→ BRIEF: Instruction for the data below: set down exactly the lines from the line with "The gap is the" to the line with "How thick must", inclusive, and no others.

→ DATASET ENTRIES:
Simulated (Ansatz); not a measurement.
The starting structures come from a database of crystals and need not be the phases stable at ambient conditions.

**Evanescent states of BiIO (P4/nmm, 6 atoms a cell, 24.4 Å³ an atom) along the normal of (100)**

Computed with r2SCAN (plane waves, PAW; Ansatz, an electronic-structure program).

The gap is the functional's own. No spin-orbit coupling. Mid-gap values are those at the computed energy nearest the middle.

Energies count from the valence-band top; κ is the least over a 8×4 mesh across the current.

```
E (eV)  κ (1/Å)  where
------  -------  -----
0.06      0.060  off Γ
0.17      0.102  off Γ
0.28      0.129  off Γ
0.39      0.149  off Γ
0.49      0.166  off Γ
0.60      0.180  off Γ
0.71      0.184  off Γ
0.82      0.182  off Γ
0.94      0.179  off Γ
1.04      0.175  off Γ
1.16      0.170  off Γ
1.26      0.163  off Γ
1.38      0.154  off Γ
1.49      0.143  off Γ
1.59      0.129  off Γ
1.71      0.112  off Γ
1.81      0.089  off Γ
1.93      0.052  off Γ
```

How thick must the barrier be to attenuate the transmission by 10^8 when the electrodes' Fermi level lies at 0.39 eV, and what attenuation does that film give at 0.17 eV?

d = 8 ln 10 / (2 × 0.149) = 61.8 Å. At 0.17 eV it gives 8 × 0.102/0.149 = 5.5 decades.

→ EXERCISE RESPONSE:
The gap is the functional's own. No spin-orbit coupling. Mid-gap values are those at the computed energy nearest the middle.

Energies count from the valence-band top; κ is the least over a 8×4 mesh across the current.

```
E (eV)  κ (1/Å)  where
------  -------  -----
0.06      0.060  off Γ
0.17      0.102  off Γ
0.28      0.129  off Γ
0.39      0.149  off Γ
0.49      0.166  off Γ
0.60      0.180  off Γ
0.71      0.184  off Γ
0.82      0.182  off Γ
0.94      0.179  off Γ
1.04      0.175  off Γ
1.16      0.170  off Γ
1.26      0.163  off Γ
1.38      0.154  off Γ
1.49      0.143  off Γ
1.59      0.129  off Γ
1.71      0.112  off Γ
1.81      0.089  off Γ
1.93      0.052  off Γ
```

How thick must the barrier be to attenuate the transmission by 10^8 when the electrodes' Fermi level lies at 0.39 eV, and what attenuation does that film give at 0.17 eV?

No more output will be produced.